Brief: Your output should be the full listing, unchanged.

Exercise data:
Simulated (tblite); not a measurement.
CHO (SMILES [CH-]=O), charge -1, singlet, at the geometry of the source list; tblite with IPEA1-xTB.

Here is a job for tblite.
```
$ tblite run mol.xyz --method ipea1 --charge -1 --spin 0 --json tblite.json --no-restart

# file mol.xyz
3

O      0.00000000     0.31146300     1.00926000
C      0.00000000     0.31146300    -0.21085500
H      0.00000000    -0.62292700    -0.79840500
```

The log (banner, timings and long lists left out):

Task output:
Simulated (tblite); not a measurement.
CHO (SMILES [CH-]=O), charge -1, singlet, at the geometry of the source list; tblite with IPEA1-xTB.

Here is a job for tblite.
```
$ tblite run mol.xyz --method ipea1 --charge -1 --spin 0 --json tblite.json --no-restart

# file mol.xyz
3

O      0.00000000     0.31146300     1.00926000
C      0.00000000     0.31146300    -0.21085500
H      0.00000000    -0.62292700    -0.79840500
```

The log (banner, timings and long lists left out):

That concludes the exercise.